[Assigned task]
Starting at the top of the entries below, print each line exactly until the line with "## Step 4: Coarse relaxation" has been printed too.

Supplied information below:
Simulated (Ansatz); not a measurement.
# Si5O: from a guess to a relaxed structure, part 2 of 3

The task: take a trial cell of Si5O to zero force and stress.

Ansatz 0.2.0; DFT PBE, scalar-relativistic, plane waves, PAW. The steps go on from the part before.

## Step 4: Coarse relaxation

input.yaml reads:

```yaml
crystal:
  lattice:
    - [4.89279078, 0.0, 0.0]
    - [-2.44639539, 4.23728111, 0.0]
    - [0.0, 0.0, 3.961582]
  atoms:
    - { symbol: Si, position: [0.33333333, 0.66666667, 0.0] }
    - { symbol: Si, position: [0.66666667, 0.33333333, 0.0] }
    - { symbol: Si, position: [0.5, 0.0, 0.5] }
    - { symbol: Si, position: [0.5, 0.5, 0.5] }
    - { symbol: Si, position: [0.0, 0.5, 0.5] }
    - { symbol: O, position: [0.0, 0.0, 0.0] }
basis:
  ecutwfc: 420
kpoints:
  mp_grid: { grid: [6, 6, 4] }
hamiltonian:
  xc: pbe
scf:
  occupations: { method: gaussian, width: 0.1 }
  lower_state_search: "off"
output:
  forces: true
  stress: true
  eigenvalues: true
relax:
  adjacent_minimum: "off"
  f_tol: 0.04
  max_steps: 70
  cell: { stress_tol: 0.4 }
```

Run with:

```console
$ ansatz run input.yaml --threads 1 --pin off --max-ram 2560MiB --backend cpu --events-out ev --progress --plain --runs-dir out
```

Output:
End of Supplied information.

[Solution]
Simulated (Ansatz); not a measurement.
# Si5O: from a guess to a relaxed structure, part 2 of 3

The task: take a trial cell of Si5O to zero force and stress.

Ansatz 0.2.0; DFT PBE, scalar-relativistic, plane waves, PAW. The steps go on from the part before.

## Step 4: Coarse relaxation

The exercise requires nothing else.